:: The data ::
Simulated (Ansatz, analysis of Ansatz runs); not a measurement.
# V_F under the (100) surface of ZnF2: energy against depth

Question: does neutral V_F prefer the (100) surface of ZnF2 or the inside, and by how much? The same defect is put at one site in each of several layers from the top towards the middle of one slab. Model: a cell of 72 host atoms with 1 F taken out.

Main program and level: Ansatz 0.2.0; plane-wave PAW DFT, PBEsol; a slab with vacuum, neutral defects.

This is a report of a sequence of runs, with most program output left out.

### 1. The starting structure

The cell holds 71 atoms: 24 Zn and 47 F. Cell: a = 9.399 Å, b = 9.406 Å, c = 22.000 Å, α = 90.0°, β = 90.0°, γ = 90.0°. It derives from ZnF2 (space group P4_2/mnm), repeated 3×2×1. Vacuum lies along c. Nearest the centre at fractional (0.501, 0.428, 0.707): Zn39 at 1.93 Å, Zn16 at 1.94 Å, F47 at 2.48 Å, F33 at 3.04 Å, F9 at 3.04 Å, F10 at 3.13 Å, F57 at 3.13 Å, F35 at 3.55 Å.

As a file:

:: Work request ::
Quote the data above verbatim from its first line to the line that includes "### 1. The starting structure", with both boundary lines retained.

:: Result ::
Simulated (Ansatz, analysis of Ansatz runs); not a measurement.
# V_F under the (100) surface of ZnF2: energy against depth

Question: does neutral V_F prefer the (100) surface of ZnF2 or the inside, and by how much? The same defect is put at one site in each of several layers from the top towards the middle of one slab. Model: a cell of 72 host atoms with 1 F taken out.

Main program and level: Ansatz 0.2.0; plane-wave PAW DFT, PBEsol; a slab with vacuum, neutral defects.

This is a report of a sequence of runs, with most program output left out.

### 1. The starting structure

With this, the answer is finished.